### Requirement
Exactly as written, set down every entry once more.

### Provided information

######

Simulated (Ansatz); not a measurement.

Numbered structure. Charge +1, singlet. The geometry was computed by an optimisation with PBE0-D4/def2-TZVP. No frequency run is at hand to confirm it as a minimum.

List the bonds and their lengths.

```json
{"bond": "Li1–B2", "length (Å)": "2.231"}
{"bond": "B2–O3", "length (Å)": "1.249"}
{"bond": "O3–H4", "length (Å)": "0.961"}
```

######

### Problem solution
Simulated (Ansatz); not a measurement.

Numbered structure. Charge +1, singlet. The geometry was computed by an optimisation with PBE0-D4/def2-TZVP. No frequency run is at hand to confirm it as a minimum.

List the bonds and their lengths.

```json
{"bond": "Li1–B2", "length (Å)": "2.231"}
{"bond": "B2–O3", "length (Å)": "1.249"}
{"bond": "O3–H4", "length (Å)": "0.961"}
```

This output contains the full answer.